[[ DATASET ENTRIES open ]]
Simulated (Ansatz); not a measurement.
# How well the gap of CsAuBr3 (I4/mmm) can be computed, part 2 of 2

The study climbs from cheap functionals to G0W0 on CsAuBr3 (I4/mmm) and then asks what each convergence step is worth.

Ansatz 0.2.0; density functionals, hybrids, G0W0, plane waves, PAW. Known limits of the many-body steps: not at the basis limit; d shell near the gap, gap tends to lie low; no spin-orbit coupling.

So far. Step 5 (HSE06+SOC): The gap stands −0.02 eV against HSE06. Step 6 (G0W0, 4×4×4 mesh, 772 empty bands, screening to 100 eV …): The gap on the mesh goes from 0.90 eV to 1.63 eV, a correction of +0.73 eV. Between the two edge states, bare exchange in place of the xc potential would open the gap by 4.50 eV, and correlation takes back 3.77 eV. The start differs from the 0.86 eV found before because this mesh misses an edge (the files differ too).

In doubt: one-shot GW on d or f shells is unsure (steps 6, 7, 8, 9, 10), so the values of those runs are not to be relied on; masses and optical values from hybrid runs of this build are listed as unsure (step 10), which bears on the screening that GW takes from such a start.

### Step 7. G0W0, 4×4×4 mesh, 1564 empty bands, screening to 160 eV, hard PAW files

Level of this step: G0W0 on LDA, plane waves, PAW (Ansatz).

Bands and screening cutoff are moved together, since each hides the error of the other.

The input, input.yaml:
[[ DATASET ENTRIES closed ]]

_REQUIRED ACTION_: Set down, exactly as written, each line of the data from its opening line through the one containing "The study climbs". Output nothing more.

_RESPONSE AREA_:
Simulated (Ansatz); not a measurement.
# How well the gap of CsAuBr3 (I4/mmm) can be computed, part 2 of 2

The study climbs from cheap functionals to G0W0 on CsAuBr3 (I4/mmm) and then asks what each convergence step is worth.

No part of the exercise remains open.